---------------

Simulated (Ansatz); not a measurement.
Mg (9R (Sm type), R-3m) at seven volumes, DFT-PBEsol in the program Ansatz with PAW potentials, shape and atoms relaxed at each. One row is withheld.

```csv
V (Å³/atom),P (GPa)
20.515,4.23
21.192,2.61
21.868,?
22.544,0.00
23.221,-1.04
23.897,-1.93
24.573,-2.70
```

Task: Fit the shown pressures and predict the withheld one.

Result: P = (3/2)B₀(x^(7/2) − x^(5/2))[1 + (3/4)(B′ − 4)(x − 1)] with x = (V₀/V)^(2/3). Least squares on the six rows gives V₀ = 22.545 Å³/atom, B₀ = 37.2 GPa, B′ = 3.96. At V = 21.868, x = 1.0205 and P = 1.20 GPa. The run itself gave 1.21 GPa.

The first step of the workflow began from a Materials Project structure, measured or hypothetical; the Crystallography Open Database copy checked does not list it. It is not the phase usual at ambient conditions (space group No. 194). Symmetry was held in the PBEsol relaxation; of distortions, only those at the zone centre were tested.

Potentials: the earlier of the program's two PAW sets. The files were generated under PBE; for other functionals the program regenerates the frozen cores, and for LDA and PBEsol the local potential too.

---------------

Work order ▸ Reproduce the records above exactly, from the first line through the line containing "Task: Fit the", and output nothing else.

Solution ▸
Simulated (Ansatz); not a measurement.
Mg (9R (Sm type), R-3m) at seven volumes, DFT-PBEsol in the program Ansatz with PAW potentials, shape and atoms relaxed at each. One row is withheld.

```csv
V (Å³/atom),P (GPa)
20.515,4.23
21.192,2.61
21.868,?
22.544,0.00
23.221,-1.04
23.897,-1.93
24.573,-2.70
```

Task: Fit the shown pressures and predict the withheld one.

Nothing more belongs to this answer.